> Work instruction
After finding the line with "The task: find" in the data below, set down exactly each line through the one with "Atoms are counted", inclusive, and stop there.

> Record set
:::::

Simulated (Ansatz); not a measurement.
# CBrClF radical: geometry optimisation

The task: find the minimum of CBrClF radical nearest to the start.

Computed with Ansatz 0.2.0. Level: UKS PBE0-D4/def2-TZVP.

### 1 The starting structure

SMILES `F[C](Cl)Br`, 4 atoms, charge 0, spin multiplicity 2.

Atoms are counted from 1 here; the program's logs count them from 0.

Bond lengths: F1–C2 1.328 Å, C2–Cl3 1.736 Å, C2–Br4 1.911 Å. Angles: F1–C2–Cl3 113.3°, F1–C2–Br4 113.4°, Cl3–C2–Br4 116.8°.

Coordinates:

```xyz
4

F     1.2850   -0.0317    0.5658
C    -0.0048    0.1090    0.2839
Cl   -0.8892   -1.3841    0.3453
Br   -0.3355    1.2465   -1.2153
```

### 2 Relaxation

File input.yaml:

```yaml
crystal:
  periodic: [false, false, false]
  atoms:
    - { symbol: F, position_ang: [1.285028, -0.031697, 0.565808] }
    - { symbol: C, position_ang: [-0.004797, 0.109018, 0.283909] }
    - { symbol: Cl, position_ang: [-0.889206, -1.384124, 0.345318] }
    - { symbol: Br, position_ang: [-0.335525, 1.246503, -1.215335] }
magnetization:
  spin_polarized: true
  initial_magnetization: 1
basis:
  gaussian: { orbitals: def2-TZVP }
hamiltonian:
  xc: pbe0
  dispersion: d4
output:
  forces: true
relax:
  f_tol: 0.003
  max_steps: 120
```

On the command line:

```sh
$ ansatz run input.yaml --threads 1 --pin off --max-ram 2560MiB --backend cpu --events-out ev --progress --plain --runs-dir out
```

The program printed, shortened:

:::::

> Answer section
The task: find the minimum of CBrClF radical nearest to the start.

Computed with Ansatz 0.2.0. Level: UKS PBE0-D4/def2-TZVP.

### 1 The starting structure

SMILES `F[C](Cl)Br`, 4 atoms, charge 0, spin multiplicity 2.

Atoms are counted from 1 here; the program's logs count them from 0.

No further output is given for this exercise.